━━━━━━━━━━

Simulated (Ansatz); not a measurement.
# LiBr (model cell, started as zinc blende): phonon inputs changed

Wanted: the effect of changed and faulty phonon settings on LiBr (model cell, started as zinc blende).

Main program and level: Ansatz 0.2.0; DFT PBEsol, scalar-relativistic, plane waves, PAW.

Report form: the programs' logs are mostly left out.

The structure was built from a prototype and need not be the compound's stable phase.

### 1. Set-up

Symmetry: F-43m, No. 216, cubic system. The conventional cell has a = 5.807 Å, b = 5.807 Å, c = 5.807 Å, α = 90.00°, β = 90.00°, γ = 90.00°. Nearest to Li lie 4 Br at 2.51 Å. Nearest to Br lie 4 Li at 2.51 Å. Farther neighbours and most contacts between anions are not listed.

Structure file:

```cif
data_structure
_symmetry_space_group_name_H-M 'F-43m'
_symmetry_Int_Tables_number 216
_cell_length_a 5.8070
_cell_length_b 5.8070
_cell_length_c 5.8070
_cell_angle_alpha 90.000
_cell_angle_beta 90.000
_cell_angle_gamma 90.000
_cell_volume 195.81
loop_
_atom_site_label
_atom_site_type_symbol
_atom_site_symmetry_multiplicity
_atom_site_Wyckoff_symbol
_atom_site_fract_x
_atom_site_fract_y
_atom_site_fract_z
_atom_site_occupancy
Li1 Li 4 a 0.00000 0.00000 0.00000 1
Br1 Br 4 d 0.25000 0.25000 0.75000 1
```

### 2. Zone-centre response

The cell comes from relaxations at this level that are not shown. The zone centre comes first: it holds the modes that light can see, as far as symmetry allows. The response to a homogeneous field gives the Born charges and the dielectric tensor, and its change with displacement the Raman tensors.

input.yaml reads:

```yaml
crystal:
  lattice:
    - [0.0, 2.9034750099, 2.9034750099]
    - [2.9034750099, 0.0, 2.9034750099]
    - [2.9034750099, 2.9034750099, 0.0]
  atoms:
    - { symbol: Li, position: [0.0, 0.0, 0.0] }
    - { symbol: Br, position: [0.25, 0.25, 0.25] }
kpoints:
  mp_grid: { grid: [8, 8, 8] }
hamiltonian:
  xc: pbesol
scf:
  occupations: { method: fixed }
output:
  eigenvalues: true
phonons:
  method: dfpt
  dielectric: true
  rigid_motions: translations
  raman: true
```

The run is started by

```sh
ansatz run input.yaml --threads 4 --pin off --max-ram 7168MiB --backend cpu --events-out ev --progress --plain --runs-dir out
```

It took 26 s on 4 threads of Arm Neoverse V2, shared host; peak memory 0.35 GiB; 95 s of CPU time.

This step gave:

━━━━━━━━━━

◆ WORK INSTRUCTION
Copy the lines from the start of the data verbatim, stopping after the line containing "### 2. Zone-centre response".

◆ TASK SOLUTION
Simulated (Ansatz); not a measurement.
# LiBr (model cell, started as zinc blende): phonon inputs changed

Wanted: the effect of changed and faulty phonon settings on LiBr (model cell, started as zinc blende).

Main program and level: Ansatz 0.2.0; DFT PBEsol, scalar-relativistic, plane waves, PAW.

Report form: the programs' logs are mostly left out.

The structure was built from a prototype and need not be the compound's stable phase.

### 1. Set-up

Symmetry: F-43m, No. 216, cubic system. The conventional cell has a = 5.807 Å, b = 5.807 Å, c = 5.807 Å, α = 90.00°, β = 90.00°, γ = 90.00°. Nearest to Li lie 4 Br at 2.51 Å. Nearest to Br lie 4 Li at 2.51 Å. Farther neighbours and most contacts between anions are not listed.

Structure file:

```cif
data_structure
_symmetry_space_group_name_H-M 'F-43m'
_symmetry_Int_Tables_number 216
_cell_length_a 5.8070
_cell_length_b 5.8070
_cell_length_c 5.8070
_cell_angle_alpha 90.000
_cell_angle_beta 90.000
_cell_angle_gamma 90.000
_cell_volume 195.81
loop_
_atom_site_label
_atom_site_type_symbol
_atom_site_symmetry_multiplicity
_atom_site_Wyckoff_symbol
_atom_site_fract_x
_atom_site_fract_y
_atom_site_fract_z
_atom_site_occupancy
Li1 Li 4 a 0.00000 0.00000 0.00000 1
Br1 Br 4 d 0.25000 0.25000 0.75000 1
```

### 2. Zone-centre response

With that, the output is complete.